> **Input data**:
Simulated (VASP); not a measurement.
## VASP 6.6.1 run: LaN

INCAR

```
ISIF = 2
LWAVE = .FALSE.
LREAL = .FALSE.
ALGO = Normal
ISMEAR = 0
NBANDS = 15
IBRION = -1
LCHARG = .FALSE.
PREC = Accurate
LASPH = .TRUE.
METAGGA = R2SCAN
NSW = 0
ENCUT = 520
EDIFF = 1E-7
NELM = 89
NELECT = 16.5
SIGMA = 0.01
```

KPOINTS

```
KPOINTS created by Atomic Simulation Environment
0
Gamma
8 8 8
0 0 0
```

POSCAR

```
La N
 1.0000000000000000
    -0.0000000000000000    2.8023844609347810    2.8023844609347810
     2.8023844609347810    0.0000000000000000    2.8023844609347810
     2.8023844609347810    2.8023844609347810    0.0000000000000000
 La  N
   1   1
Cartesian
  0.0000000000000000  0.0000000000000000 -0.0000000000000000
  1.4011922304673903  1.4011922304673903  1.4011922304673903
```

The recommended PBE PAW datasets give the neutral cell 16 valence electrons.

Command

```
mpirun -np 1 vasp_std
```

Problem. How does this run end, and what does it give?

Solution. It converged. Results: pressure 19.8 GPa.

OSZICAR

> **Assigned task**: Each record must be duplicated exactly, with none missing.

> **Your solution**:
Simulated (VASP); not a measurement.
## VASP 6.6.1 run: LaN

INCAR

```
ISIF = 2
LWAVE = .FALSE.
LREAL = .FALSE.
ALGO = Normal
ISMEAR = 0
NBANDS = 15
IBRION = -1
LCHARG = .FALSE.
PREC = Accurate
LASPH = .TRUE.
METAGGA = R2SCAN
NSW = 0
ENCUT = 520
EDIFF = 1E-7
NELM = 89
NELECT = 16.5
SIGMA = 0.01
```

KPOINTS

```
KPOINTS created by Atomic Simulation Environment
0
Gamma
8 8 8
0 0 0
```

POSCAR

```
La N
 1.0000000000000000
    -0.0000000000000000    2.8023844609347810    2.8023844609347810
     2.8023844609347810    0.0000000000000000    2.8023844609347810
     2.8023844609347810    2.8023844609347810    0.0000000000000000
 La  N
   1   1
Cartesian
  0.0000000000000000  0.0000000000000000 -0.0000000000000000
  1.4011922304673903  1.4011922304673903  1.4011922304673903
```

The recommended PBE PAW datasets give the neutral cell 16 valence electrons.

Command

```
mpirun -np 1 vasp_std
```

Problem. How does this run end, and what does it give?

Solution. It converged. Results: pressure 19.8 GPa.

OSZICAR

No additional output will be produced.